Required action:
Look at the entries below and restate word for word the lines from the first through the one that has "system as given**".

Data extracts:
⟨

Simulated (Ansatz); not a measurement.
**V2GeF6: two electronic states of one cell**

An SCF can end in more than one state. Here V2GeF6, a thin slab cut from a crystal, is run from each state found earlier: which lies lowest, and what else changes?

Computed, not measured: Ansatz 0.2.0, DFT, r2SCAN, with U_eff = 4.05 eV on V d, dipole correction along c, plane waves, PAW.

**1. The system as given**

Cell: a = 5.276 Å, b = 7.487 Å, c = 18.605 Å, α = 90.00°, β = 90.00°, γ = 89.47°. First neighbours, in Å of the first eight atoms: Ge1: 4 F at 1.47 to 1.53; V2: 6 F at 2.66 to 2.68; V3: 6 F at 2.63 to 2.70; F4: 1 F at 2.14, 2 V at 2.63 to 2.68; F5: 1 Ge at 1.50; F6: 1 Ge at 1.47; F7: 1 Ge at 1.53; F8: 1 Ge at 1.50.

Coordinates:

⟩

Exercise solution:
Simulated (Ansatz); not a measurement.
**V2GeF6: two electronic states of one cell**

An SCF can end in more than one state. Here V2GeF6, a thin slab cut from a crystal, is run from each state found earlier: which lies lowest, and what else changes?

Computed, not measured: Ansatz 0.2.0, DFT, r2SCAN, with U_eff = 4.05 eV on V d, dipole correction along c, plane waves, PAW.

**1. The system as given**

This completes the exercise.